=== ASSIGNMENT ===
Give every line below again, exactly as it appears.

#### SUPPLIED RECORDS ####

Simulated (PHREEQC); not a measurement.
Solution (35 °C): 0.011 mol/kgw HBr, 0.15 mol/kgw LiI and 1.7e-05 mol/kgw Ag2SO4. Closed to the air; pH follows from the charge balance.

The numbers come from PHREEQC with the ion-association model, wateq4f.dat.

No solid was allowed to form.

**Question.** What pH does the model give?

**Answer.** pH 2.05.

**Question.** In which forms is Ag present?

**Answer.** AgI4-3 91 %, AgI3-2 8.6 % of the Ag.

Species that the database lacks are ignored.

####

=== ANSWER AREA ===
Simulated (PHREEQC); not a measurement.
Solution (35 °C): 0.011 mol/kgw HBr, 0.15 mol/kgw LiI and 1.7e-05 mol/kgw Ag2SO4. Closed to the air; pH follows from the charge balance.

The numbers come from PHREEQC with the ion-association model, wateq4f.dat.

No solid was allowed to form.

**Question.** What pH does the model give?

**Answer.** pH 2.05.

**Question.** In which forms is Ag present?

**Answer.** AgI4-3 91 %, AgI3-2 8.6 % of the Ag.

Species that the database lacks are ignored.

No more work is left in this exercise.